Work order
Using the data below, output the first line and every line after it up to and including the line containing "The job: settings", exactly as written and with nothing added.

#### Data to examine ####

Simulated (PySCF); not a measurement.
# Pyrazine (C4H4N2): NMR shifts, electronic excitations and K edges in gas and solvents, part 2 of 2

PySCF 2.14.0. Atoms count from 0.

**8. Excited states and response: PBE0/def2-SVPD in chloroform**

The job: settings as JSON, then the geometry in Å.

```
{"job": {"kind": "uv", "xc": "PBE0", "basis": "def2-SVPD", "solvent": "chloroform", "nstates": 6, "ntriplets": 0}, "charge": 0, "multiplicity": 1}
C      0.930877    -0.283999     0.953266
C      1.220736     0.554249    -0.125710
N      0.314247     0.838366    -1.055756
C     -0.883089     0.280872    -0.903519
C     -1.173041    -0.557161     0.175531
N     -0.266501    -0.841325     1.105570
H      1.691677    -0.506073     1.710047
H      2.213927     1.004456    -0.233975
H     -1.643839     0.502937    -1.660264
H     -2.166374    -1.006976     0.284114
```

####

Task result
Simulated (PySCF); not a measurement.
# Pyrazine (C4H4N2): NMR shifts, electronic excitations and K edges in gas and solvents, part 2 of 2

PySCF 2.14.0. Atoms count from 0.

**8. Excited states and response: PBE0/def2-SVPD in chloroform**

The job: settings as JSON, then the geometry in Å.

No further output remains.